- _Work item_:
A full, exact copy of the records below is the required answer.

- _Data extracts_:
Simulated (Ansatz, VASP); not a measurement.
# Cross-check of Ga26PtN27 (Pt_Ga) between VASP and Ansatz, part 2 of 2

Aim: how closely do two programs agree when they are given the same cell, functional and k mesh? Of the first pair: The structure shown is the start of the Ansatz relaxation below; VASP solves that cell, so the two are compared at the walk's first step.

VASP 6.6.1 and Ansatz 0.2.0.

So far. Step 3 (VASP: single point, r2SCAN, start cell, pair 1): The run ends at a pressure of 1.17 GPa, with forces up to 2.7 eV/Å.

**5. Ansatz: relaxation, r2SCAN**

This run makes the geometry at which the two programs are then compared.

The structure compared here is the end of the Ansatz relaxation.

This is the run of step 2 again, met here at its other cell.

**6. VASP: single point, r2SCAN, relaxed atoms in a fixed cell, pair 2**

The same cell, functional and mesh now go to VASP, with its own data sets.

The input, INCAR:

- _Answer space_:
Simulated (Ansatz, VASP); not a measurement.
# Cross-check of Ga26PtN27 (Pt_Ga) between VASP and Ansatz, part 2 of 2

Aim: how closely do two programs agree when they are given the same cell, functional and k mesh? Of the first pair: The structure shown is the start of the Ansatz relaxation below; VASP solves that cell, so the two are compared at the walk's first step.

VASP 6.6.1 and Ansatz 0.2.0.

So far. Step 3 (VASP: single point, r2SCAN, start cell, pair 1): The run ends at a pressure of 1.17 GPa, with forces up to 2.7 eV/Å.

**5. Ansatz: relaxation, r2SCAN**

This run makes the geometry at which the two programs are then compared.

The structure compared here is the end of the Ansatz relaxation.

This is the run of step 2 again, met here at its other cell.

**6. VASP: single point, r2SCAN, relaxed atoms in a fixed cell, pair 2**

The same cell, functional and mesh now go to VASP, with its own data sets.

The input, INCAR:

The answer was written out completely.